DATASET CONTENT:
#####

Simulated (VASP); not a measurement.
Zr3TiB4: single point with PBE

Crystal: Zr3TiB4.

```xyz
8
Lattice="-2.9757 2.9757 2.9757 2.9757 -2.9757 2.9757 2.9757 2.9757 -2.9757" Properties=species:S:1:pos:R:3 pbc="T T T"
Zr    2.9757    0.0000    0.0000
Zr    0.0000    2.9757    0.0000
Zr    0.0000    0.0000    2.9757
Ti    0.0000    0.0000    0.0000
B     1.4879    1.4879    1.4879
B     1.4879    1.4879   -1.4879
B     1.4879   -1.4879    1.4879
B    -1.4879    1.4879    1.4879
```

#####

REQUIREMENT: Having read the records above, print them out again exactly.

RESPONSE AREA:
Simulated (VASP); not a measurement.
Zr3TiB4: single point with PBE

Crystal: Zr3TiB4.

```xyz
8
Lattice="-2.9757 2.9757 2.9757 2.9757 -2.9757 2.9757 2.9757 2.9757 -2.9757" Properties=species:S:1:pos:R:3 pbc="T T T"
Zr    2.9757    0.0000    0.0000
Zr    0.0000    2.9757    0.0000
Zr    0.0000    0.0000    2.9757
Ti    0.0000    0.0000    0.0000
B     1.4879    1.4879    1.4879
B     1.4879    1.4879   -1.4879
B     1.4879   -1.4879    1.4879
B    -1.4879    1.4879    1.4879
```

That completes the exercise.